= Beginning of Section =

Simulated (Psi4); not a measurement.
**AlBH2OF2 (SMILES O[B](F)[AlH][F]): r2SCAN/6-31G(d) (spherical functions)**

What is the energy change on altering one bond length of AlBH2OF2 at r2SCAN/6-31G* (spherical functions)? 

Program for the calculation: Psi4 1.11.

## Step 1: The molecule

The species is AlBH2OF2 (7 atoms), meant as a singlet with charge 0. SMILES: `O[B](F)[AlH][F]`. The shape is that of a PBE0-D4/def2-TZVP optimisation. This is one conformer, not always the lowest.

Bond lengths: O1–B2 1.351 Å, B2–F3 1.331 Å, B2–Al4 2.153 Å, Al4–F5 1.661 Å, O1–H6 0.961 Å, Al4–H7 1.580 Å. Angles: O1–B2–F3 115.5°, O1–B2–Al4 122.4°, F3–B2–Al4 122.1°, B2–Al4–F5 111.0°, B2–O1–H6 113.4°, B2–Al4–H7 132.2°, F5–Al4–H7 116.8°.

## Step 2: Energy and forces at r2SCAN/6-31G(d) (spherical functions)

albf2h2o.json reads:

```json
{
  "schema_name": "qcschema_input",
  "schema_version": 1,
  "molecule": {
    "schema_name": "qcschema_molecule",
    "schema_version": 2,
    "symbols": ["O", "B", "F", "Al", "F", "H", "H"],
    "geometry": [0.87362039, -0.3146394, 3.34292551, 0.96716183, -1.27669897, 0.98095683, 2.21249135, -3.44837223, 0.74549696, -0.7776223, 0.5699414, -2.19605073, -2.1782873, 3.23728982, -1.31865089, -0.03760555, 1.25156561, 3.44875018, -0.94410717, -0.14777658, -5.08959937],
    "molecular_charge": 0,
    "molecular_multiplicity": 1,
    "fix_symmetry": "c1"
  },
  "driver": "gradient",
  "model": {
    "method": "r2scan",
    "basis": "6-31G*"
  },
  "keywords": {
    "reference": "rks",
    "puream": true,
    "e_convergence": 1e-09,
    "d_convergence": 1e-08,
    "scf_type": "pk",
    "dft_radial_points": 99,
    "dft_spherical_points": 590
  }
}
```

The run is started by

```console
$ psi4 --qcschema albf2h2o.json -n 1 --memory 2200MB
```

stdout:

= End of Section =

Assigned task: Looking at the entries above, can you reproduce exactly the lines from the one that holds "Program for the calculation: Psi4 1.11." through the one that holds "Bond lengths: O1–B2", and only those?

Response:
Program for the calculation: Psi4 1.11.

## Step 1: The molecule

The species is AlBH2OF2 (7 atoms), meant as a singlet with charge 0. SMILES: `O[B](F)[AlH][F]`. The shape is that of a PBE0-D4/def2-TZVP optimisation. This is one conformer, not always the lowest.

Bond lengths: O1–B2 1.351 Å, B2–F3 1.331 Å, B2–Al4 2.153 Å, Al4–F5 1.661 Å, O1–H6 0.961 Å, Al4–H7 1.580 Å. Angles: O1–B2–F3 115.5°, O1–B2–Al4 122.4°, F3–B2–Al4 122.1°, B2–Al4–F5 111.0°, B2–O1–H6 113.4°, B2–Al4–H7 132.2°, F5–Al4–H7 116.8°.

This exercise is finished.